*** Begin section ***

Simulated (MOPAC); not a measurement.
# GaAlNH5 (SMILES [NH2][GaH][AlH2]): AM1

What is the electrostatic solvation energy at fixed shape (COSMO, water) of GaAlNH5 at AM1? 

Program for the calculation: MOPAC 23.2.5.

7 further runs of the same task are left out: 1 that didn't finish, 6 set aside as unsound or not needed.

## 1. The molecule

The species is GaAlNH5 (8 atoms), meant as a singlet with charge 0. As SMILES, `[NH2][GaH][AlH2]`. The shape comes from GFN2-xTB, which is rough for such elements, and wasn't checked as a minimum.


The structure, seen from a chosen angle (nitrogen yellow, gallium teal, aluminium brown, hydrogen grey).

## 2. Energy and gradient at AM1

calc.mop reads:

*** End section ***

§ **WORK REQUEST**
Set the whole listing down again, unchanged.

§ **TASK ANSWER**
Simulated (MOPAC); not a measurement.
# GaAlNH5 (SMILES [NH2][GaH][AlH2]): AM1

What is the electrostatic solvation energy at fixed shape (COSMO, water) of GaAlNH5 at AM1? 

Program for the calculation: MOPAC 23.2.5.

7 further runs of the same task are left out: 1 that didn't finish, 6 set aside as unsound or not needed.

## 1. The molecule

The species is GaAlNH5 (8 atoms), meant as a singlet with charge 0. As SMILES, `[NH2][GaH][AlH2]`. The shape comes from GFN2-xTB, which is rough for such elements, and wasn't checked as a minimum.


The structure, seen from a chosen angle (nitrogen yellow, gallium teal, aluminium brown, hydrogen grey).

## 2. Energy and gradient at AM1

calc.mop reads:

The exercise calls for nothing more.